[Start of Attachment]

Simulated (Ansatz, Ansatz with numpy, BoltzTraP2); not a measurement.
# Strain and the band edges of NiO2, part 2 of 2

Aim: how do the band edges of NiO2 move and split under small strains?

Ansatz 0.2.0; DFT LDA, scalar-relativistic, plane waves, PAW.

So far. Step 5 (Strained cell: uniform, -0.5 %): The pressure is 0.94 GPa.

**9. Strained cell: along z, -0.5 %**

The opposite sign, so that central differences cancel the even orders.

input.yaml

[End of Attachment]

## ASSIGNED TASK
Every line of the data above is to be repeated exactly.

## RESPONSE AREA
Simulated (Ansatz, Ansatz with numpy, BoltzTraP2); not a measurement.
# Strain and the band edges of NiO2, part 2 of 2

Aim: how do the band edges of NiO2 move and split under small strains?

Ansatz 0.2.0; DFT LDA, scalar-relativistic, plane waves, PAW.

So far. Step 5 (Strained cell: uniform, -0.5 %): The pressure is 0.94 GPa.

**9. Strained cell: along z, -0.5 %**

The opposite sign, so that central differences cancel the even orders.

input.yaml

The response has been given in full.